LISTED RECORDS
──────────────────────────────

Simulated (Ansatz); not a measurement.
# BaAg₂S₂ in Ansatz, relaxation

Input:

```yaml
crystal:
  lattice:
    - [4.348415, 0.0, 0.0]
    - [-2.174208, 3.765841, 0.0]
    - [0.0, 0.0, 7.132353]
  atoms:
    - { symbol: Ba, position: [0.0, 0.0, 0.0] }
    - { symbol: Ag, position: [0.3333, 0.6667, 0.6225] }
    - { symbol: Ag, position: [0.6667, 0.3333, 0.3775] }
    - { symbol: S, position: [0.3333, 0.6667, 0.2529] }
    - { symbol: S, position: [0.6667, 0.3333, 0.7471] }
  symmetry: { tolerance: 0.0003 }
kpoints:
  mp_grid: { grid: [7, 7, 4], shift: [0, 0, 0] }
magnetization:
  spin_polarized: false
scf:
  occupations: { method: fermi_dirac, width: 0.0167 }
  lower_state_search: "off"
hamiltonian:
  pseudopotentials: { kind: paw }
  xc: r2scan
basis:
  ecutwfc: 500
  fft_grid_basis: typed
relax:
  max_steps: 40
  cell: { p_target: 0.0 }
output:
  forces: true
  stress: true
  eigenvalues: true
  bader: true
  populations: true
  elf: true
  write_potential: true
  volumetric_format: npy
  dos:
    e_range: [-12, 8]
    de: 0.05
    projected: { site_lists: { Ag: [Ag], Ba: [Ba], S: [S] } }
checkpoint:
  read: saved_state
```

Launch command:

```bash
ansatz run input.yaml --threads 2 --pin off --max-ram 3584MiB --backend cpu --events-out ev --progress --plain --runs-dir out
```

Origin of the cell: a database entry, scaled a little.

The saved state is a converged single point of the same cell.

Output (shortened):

──────────────────────────────

Nothing but the lines from the top of the entries above through the line with "The saved state" should be set down, each exactly as written.

Simulated (Ansatz); not a measurement.
# BaAg₂S₂ in Ansatz, relaxation

Input:

```yaml
crystal:
  lattice:
    - [4.348415, 0.0, 0.0]
    - [-2.174208, 3.765841, 0.0]
    - [0.0, 0.0, 7.132353]
  atoms:
    - { symbol: Ba, position: [0.0, 0.0, 0.0] }
    - { symbol: Ag, position: [0.3333, 0.6667, 0.6225] }
    - { symbol: Ag, position: [0.6667, 0.3333, 0.3775] }
    - { symbol: S, position: [0.3333, 0.6667, 0.2529] }
    - { symbol: S, position: [0.6667, 0.3333, 0.7471] }
  symmetry: { tolerance: 0.0003 }
kpoints:
  mp_grid: { grid: [7, 7, 4], shift: [0, 0, 0] }
magnetization:
  spin_polarized: false
scf:
  occupations: { method: fermi_dirac, width: 0.0167 }
  lower_state_search: "off"
hamiltonian:
  pseudopotentials: { kind: paw }
  xc: r2scan
basis:
  ecutwfc: 500
  fft_grid_basis: typed
relax:
  max_steps: 40
  cell: { p_target: 0.0 }
output:
  forces: true
  stress: true
  eigenvalues: true
  bader: true
  populations: true
  elf: true
  write_potential: true
  volumetric_format: npy
  dos:
    e_range: [-12, 8]
    de: 0.05
    projected: { site_lists: { Ag: [Ag], Ba: [Ba], S: [S] } }
checkpoint:
  read: saved_state
```

Launch command:

```bash
ansatz run input.yaml --threads 2 --pin off --max-ram 3584MiB --backend cpu --events-out ev --progress --plain --runs-dir out
```

Origin of the cell: a database entry, scaled a little.

The saved state is a converged single point of the same cell.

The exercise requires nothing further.